**REQUIREMENT**. The data is to be retyped in full, exactly.

↓↓↓
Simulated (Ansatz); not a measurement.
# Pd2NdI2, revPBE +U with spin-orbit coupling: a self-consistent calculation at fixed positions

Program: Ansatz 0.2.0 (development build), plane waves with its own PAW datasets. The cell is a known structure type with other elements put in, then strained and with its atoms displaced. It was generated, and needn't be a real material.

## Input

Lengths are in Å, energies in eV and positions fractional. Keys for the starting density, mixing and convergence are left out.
↑↑↑

**RESPONSE**.
Simulated (Ansatz); not a measurement.
# Pd2NdI2, revPBE +U with spin-orbit coupling: a self-consistent calculation at fixed positions

Program: Ansatz 0.2.0 (development build), plane waves with its own PAW datasets. The cell is a known structure type with other elements put in, then strained and with its atoms displaced. It was generated, and needn't be a real material.

## Input

Lengths are in Å, energies in eV and positions fractional. Keys for the starting density, mixing and convergence are left out.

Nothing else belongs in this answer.